▸ **Required action**:
The data should be printed again, exactly.

▸ **Dataset entries**:
——

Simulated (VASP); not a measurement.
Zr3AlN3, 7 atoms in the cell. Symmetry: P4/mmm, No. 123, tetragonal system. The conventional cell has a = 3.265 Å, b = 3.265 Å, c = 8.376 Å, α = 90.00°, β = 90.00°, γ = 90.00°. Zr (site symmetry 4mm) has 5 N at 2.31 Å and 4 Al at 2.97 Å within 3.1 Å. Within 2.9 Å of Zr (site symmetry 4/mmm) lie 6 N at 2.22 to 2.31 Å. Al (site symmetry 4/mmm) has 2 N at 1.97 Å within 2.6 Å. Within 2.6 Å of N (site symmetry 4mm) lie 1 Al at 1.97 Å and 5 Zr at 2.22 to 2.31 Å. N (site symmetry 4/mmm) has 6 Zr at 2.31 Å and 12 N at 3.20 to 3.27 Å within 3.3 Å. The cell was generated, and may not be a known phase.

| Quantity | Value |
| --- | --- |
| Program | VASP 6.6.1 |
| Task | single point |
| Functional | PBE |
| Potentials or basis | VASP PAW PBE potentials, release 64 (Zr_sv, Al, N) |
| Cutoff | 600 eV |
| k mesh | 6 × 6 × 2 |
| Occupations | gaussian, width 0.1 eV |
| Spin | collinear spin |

——

▸ **Problem solution**:
Simulated (VASP); not a measurement.
Zr3AlN3, 7 atoms in the cell. Symmetry: P4/mmm, No. 123, tetragonal system. The conventional cell has a = 3.265 Å, b = 3.265 Å, c = 8.376 Å, α = 90.00°, β = 90.00°, γ = 90.00°. Zr (site symmetry 4mm) has 5 N at 2.31 Å and 4 Al at 2.97 Å within 3.1 Å. Within 2.9 Å of Zr (site symmetry 4/mmm) lie 6 N at 2.22 to 2.31 Å. Al (site symmetry 4/mmm) has 2 N at 1.97 Å within 2.6 Å. Within 2.6 Å of N (site symmetry 4mm) lie 1 Al at 1.97 Å and 5 Zr at 2.22 to 2.31 Å. N (site symmetry 4/mmm) has 6 Zr at 2.31 Å and 12 N at 3.20 to 3.27 Å within 3.3 Å. The cell was generated, and may not be a known phase.

| Quantity | Value |
| --- | --- |
| Program | VASP 6.6.1 |
| Task | single point |
| Functional | PBE |
| Potentials or basis | VASP PAW PBE potentials, release 64 (Zr_sv, Al, N) |
| Cutoff | 600 eV |
| k mesh | 6 × 6 × 2 |
| Occupations | gaussian, width 0.1 eV |
| Spin | collinear spin |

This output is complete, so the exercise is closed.